[[ RECORDED DATA open ]]
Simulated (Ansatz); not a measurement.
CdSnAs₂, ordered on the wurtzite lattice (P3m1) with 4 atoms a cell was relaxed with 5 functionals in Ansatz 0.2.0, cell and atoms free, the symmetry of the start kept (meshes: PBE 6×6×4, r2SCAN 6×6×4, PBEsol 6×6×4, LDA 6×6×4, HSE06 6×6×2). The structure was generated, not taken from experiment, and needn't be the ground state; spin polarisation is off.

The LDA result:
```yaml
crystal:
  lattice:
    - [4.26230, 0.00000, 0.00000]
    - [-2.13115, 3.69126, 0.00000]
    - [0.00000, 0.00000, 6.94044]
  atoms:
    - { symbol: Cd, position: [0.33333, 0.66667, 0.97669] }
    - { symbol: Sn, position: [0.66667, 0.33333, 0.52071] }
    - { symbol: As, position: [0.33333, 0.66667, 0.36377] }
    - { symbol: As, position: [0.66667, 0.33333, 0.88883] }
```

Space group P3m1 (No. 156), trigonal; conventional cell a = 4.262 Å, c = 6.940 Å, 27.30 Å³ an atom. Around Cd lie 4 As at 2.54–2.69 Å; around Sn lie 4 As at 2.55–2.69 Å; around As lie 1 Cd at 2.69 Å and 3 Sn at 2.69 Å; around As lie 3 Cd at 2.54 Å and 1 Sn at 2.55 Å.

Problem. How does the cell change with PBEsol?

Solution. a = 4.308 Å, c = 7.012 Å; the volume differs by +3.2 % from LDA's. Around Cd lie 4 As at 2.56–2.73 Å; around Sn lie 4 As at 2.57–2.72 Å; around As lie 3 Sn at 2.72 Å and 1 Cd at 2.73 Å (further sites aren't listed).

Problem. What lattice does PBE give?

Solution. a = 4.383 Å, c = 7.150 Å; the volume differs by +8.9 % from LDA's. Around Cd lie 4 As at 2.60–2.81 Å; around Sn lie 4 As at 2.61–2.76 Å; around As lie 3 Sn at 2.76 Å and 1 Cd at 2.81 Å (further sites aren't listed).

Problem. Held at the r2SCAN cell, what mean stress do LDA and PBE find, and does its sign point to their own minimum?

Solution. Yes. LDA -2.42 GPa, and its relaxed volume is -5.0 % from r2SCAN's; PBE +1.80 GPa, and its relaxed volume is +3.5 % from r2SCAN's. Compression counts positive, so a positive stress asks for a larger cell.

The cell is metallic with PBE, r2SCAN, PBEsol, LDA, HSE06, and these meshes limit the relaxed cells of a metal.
[[ RECORDED DATA closed ]]

ASSIGNMENT
Set down the lines of the records exactly, from the first one through the line containing "Problem. How does", and add nothing else.

EXERCISE SOLUTION
Simulated (Ansatz); not a measurement.
CdSnAs₂, ordered on the wurtzite lattice (P3m1) with 4 atoms a cell was relaxed with 5 functionals in Ansatz 0.2.0, cell and atoms free, the symmetry of the start kept (meshes: PBE 6×6×4, r2SCAN 6×6×4, PBEsol 6×6×4, LDA 6×6×4, HSE06 6×6×2). The structure was generated, not taken from experiment, and needn't be the ground state; spin polarisation is off.

The LDA result:
```yaml
crystal:
  lattice:
    - [4.26230, 0.00000, 0.00000]
    - [-2.13115, 3.69126, 0.00000]
    - [0.00000, 0.00000, 6.94044]
  atoms:
    - { symbol: Cd, position: [0.33333, 0.66667, 0.97669] }
    - { symbol: Sn, position: [0.66667, 0.33333, 0.52071] }
    - { symbol: As, position: [0.33333, 0.66667, 0.36377] }
    - { symbol: As, position: [0.66667, 0.33333, 0.88883] }
```

Space group P3m1 (No. 156), trigonal; conventional cell a = 4.262 Å, c = 6.940 Å, 27.30 Å³ an atom. Around Cd lie 4 As at 2.54–2.69 Å; around Sn lie 4 As at 2.55–2.69 Å; around As lie 1 Cd at 2.69 Å and 3 Sn at 2.69 Å; around As lie 3 Cd at 2.54 Å and 1 Sn at 2.55 Å.

Problem. How does the cell change with PBEsol?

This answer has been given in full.